Exercise: Give again the entries below exactly, beginning at the first line and ending at the line with "The atoms are".

Study material:
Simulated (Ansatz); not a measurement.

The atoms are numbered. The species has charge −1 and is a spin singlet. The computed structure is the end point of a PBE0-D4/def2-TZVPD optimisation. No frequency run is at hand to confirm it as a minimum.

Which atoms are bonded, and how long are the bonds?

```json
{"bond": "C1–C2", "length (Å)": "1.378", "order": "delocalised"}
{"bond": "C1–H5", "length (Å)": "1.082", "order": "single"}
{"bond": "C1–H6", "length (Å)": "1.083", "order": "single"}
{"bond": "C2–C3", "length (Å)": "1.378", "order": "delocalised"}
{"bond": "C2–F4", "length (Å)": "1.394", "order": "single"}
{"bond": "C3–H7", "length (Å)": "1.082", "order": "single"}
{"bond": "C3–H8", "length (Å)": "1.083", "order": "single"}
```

Exercise solution:
Simulated (Ansatz); not a measurement.

The atoms are numbered. The species has charge −1 and is a spin singlet. The computed structure is the end point of a PBE0-D4/def2-TZVPD optimisation. No frequency run is at hand to confirm it as a minimum.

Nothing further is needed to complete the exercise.